**EXCERPTED DATA**
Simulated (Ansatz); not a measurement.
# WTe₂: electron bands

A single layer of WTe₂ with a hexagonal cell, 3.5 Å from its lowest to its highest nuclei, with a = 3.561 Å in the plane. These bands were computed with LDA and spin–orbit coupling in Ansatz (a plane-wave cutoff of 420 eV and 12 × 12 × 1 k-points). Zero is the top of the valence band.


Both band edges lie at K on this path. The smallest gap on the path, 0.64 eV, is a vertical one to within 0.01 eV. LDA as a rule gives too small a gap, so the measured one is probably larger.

**WORK ITEM**
The lines needed run from the first line of the data through the line containing "A single layer"; give them again exactly and nothing else.

**YOUR RESPONSE**
Simulated (Ansatz); not a measurement.
# WTe₂: electron bands

A single layer of WTe₂ with a hexagonal cell, 3.5 Å from its lowest to its highest nuclei, with a = 3.561 Å in the plane. These bands were computed with LDA and spin–orbit coupling in Ansatz (a plane-wave cutoff of 420 eV and 12 × 12 × 1 k-points). Zero is the top of the valence band.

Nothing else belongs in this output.